Segment Open

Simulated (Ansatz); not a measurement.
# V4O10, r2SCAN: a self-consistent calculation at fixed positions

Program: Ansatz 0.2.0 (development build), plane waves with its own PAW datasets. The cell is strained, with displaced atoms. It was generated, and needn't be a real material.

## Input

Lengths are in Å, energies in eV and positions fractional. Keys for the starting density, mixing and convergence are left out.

Segment Closed

- ASSIGNED TASK:
Restate the material word for word, keeping every line intact.

- TASK RESULT:
Simulated (Ansatz); not a measurement.
# V4O10, r2SCAN: a self-consistent calculation at fixed positions

Program: Ansatz 0.2.0 (development build), plane waves with its own PAW datasets. The cell is strained, with displaced atoms. It was generated, and needn't be a real material.

## Input

Lengths are in Å, energies in eV and positions fractional. Keys for the starting density, mixing and convergence are left out.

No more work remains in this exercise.